━━━━━━━━━━━━━━━━━━━━

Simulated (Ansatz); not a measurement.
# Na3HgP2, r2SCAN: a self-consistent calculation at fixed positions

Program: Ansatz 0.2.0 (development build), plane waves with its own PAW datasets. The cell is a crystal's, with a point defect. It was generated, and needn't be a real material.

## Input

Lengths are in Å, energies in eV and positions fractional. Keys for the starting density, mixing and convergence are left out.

━━━━━━━━━━━━━━━━━━━━

● WORK INSTRUCTION
Your reply should consist of the records, duplicated exactly.

● REPLY
Simulated (Ansatz); not a measurement.
# Na3HgP2, r2SCAN: a self-consistent calculation at fixed positions

Program: Ansatz 0.2.0 (development build), plane waves with its own PAW datasets. The cell is a crystal's, with a point defect. It was generated, and needn't be a real material.

## Input

Lengths are in Å, energies in eV and positions fractional. Keys for the starting density, mixing and convergence are left out.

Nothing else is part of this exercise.